- [DATASET EXCERPTS]
☆ ☆ ☆ ☆ ☆ ☆ ☆

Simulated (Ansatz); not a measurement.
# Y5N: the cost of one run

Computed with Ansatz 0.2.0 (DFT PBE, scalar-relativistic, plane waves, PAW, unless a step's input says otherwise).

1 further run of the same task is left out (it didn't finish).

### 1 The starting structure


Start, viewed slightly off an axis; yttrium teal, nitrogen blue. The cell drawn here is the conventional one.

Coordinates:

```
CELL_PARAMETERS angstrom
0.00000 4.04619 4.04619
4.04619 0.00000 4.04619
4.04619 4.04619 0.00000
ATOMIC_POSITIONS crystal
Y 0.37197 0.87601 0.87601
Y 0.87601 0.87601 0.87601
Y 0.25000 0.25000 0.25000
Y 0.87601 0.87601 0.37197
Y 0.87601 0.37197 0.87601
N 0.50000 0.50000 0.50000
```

☆ ☆ ☆ ☆ ☆ ☆ ☆

- [WORK ORDER] Restate word for word the lines above, beginning at the first one and ending at the line that carries "1 further run".

- [ANSWER SPACE]
Simulated (Ansatz); not a measurement.
# Y5N: the cost of one run

Computed with Ansatz 0.2.0 (DFT PBE, scalar-relativistic, plane waves, PAW, unless a step's input says otherwise).

1 further run of the same task is left out (it didn't finish).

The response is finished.